= Beginning of Section =

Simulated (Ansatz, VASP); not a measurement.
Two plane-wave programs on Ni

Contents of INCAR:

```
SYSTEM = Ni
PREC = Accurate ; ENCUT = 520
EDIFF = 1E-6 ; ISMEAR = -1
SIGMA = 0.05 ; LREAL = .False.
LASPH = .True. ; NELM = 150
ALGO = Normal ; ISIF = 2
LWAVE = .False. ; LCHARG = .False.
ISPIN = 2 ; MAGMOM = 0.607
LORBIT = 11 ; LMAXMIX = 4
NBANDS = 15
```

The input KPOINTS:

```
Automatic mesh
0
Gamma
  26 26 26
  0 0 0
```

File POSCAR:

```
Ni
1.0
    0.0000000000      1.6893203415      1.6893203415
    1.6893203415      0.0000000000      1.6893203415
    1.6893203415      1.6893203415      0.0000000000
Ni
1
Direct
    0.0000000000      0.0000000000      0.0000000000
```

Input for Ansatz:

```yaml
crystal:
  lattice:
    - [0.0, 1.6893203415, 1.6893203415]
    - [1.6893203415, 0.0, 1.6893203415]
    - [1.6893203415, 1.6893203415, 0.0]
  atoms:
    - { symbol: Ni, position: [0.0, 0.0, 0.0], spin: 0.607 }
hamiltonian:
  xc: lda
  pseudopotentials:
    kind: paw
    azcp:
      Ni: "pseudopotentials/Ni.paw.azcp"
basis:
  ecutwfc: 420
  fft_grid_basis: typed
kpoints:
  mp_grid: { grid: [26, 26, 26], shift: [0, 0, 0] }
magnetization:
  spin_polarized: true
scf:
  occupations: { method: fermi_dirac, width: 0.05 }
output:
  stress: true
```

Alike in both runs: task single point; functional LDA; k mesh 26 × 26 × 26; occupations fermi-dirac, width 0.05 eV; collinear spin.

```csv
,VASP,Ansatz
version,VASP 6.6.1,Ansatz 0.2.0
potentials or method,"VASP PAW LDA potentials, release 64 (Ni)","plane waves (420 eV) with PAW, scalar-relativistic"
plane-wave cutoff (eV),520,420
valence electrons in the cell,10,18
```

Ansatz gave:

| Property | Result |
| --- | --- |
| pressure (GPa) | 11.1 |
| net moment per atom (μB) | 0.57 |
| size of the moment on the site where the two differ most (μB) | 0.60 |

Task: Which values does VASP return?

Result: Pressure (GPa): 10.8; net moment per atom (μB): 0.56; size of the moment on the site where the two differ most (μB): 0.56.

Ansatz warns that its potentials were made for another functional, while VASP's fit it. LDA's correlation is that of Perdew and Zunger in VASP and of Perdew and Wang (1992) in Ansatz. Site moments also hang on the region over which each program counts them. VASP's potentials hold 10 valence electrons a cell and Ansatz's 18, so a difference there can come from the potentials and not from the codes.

= End of Section =

Activity:
Your response should be the lines above from the first to the one containing "(GPa) | 11.1 |", inclusive, each given exactly.

Written reply:
Simulated (Ansatz, VASP); not a measurement.
Two plane-wave programs on Ni

Contents of INCAR:

```
SYSTEM = Ni
PREC = Accurate ; ENCUT = 520
EDIFF = 1E-6 ; ISMEAR = -1
SIGMA = 0.05 ; LREAL = .False.
LASPH = .True. ; NELM = 150
ALGO = Normal ; ISIF = 2
LWAVE = .False. ; LCHARG = .False.
ISPIN = 2 ; MAGMOM = 0.607
LORBIT = 11 ; LMAXMIX = 4
NBANDS = 15
```

The input KPOINTS:

```
Automatic mesh
0
Gamma
  26 26 26
  0 0 0
```

File POSCAR:

```
Ni
1.0
    0.0000000000      1.6893203415      1.6893203415
    1.6893203415      0.0000000000      1.6893203415
    1.6893203415      1.6893203415      0.0000000000
Ni
1
Direct
    0.0000000000      0.0000000000      0.0000000000
```

Input for Ansatz:

```yaml
crystal:
  lattice:
    - [0.0, 1.6893203415, 1.6893203415]
    - [1.6893203415, 0.0, 1.6893203415]
    - [1.6893203415, 1.6893203415, 0.0]
  atoms:
    - { symbol: Ni, position: [0.0, 0.0, 0.0], spin: 0.607 }
hamiltonian:
  xc: lda
  pseudopotentials:
    kind: paw
    azcp:
      Ni: "pseudopotentials/Ni.paw.azcp"
basis:
  ecutwfc: 420
  fft_grid_basis: typed
kpoints:
  mp_grid: { grid: [26, 26, 26], shift: [0, 0, 0] }
magnetization:
  spin_polarized: true
scf:
  occupations: { method: fermi_dirac, width: 0.05 }
output:
  stress: true
```

Alike in both runs: task single point; functional LDA; k mesh 26 × 26 × 26; occupations fermi-dirac, width 0.05 eV; collinear spin.

```csv
,VASP,Ansatz
version,VASP 6.6.1,Ansatz 0.2.0
potentials or method,"VASP PAW LDA potentials, release 64 (Ni)","plane waves (420 eV) with PAW, scalar-relativistic"
plane-wave cutoff (eV),520,420
valence electrons in the cell,10,18
```

Ansatz gave:

| Property | Result |
| --- | --- |
| pressure (GPa) | 11.1 |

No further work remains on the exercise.